*** Opening Records shown ***

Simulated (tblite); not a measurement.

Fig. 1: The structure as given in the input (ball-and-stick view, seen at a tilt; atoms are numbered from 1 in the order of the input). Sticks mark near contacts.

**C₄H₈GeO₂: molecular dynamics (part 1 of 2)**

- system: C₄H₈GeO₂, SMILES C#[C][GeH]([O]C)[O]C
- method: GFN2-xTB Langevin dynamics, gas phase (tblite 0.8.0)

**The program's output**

*** Closing Records shown ***

**Brief:**
From the entries above, write out only the lines starting at the line that holds "Fig. 1: The" and ending at the line that holds "- method: GFN2-xTB", keeping both and matching them exactly.

**Your solution:**
Fig. 1: The structure as given in the input (ball-and-stick view, seen at a tilt; atoms are numbered from 1 in the order of the input). Sticks mark near contacts.

**C₄H₈GeO₂: molecular dynamics (part 1 of 2)**

- system: C₄H₈GeO₂, SMILES C#[C][GeH]([O]C)[O]C
- method: GFN2-xTB Langevin dynamics, gas phase (tblite 0.8.0)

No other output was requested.